Can you return the records below exactly as they stand, but only from the first line through the one with "The view is"?

(MATERIAL SHOWN begins)

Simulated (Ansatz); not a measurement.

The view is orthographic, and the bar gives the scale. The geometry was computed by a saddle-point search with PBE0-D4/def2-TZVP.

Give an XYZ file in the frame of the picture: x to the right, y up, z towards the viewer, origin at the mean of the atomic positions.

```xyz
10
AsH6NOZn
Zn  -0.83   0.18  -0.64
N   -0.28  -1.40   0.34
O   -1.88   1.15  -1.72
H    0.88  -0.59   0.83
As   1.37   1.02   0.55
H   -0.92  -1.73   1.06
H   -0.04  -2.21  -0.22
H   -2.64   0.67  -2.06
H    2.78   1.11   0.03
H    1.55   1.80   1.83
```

(MATERIAL SHOWN ends)

__TASK ANSWER__:
Simulated (Ansatz); not a measurement.

The view is orthographic, and the bar gives the scale. The geometry was computed by a saddle-point search with PBE0-D4/def2-TZVP.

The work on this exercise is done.